_REQUIRED ACTION_: Every record, from the first line to the last, needs to be given again exactly.

_PROVIDED RECORDS_:
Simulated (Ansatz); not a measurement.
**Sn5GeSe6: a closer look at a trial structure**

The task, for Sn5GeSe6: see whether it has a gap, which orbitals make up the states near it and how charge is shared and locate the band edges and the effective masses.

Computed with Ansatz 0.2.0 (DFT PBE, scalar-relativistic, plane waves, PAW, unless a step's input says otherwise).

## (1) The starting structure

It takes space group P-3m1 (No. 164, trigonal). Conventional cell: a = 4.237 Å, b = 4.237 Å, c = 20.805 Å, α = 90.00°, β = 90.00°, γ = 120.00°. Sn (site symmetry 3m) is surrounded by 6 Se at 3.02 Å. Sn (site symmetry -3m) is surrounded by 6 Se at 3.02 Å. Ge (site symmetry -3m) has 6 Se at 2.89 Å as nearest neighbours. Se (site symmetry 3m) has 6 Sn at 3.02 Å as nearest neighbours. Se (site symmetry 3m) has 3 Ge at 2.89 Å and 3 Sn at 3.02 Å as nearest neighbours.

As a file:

_RESPONSE_:
Simulated (Ansatz); not a measurement.
**Sn5GeSe6: a closer look at a trial structure**

The task, for Sn5GeSe6: see whether it has a gap, which orbitals make up the states near it and how charge is shared and locate the band edges and the effective masses.

Computed with Ansatz 0.2.0 (DFT PBE, scalar-relativistic, plane waves, PAW, unless a step's input says otherwise).

## (1) The starting structure

It takes space group P-3m1 (No. 164, trigonal). Conventional cell: a = 4.237 Å, b = 4.237 Å, c = 20.805 Å, α = 90.00°, β = 90.00°, γ = 120.00°. Sn (site symmetry 3m) is surrounded by 6 Se at 3.02 Å. Sn (site symmetry -3m) is surrounded by 6 Se at 3.02 Å. Ge (site symmetry -3m) has 6 Se at 2.89 Å as nearest neighbours. Se (site symmetry 3m) has 6 Sn at 3.02 Å as nearest neighbours. Se (site symmetry 3m) has 3 Ge at 2.89 Å and 3 Sn at 3.02 Å as nearest neighbours.

As a file:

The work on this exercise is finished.